#### [Extracted information]
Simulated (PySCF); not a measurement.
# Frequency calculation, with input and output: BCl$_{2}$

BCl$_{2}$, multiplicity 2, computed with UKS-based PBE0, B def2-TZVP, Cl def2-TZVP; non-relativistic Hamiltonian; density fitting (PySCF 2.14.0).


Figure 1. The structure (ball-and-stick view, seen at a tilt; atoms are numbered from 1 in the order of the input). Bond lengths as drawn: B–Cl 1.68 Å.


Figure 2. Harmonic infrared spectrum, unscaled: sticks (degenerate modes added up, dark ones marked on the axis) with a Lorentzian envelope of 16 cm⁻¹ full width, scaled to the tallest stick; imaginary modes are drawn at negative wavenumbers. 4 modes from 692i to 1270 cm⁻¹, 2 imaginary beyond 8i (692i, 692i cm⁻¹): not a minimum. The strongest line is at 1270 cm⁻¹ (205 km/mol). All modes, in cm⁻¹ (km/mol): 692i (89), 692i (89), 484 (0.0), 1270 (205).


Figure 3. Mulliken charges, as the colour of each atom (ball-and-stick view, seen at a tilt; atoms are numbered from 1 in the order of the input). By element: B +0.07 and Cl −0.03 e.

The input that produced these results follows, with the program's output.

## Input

#### [Assignment]
Begin at the first line of the material above. Transcribe each line exactly, ending with the line that contains "Figure 1. The".

#### [Reply]
Simulated (PySCF); not a measurement.
# Frequency calculation, with input and output: BCl$_{2}$

BCl$_{2}$, multiplicity 2, computed with UKS-based PBE0, B def2-TZVP, Cl def2-TZVP; non-relativistic Hamiltonian; density fitting (PySCF 2.14.0).


Figure 1. The structure (ball-and-stick view, seen at a tilt; atoms are numbered from 1 in the order of the input). Bond lengths as drawn: B–Cl 1.68 Å.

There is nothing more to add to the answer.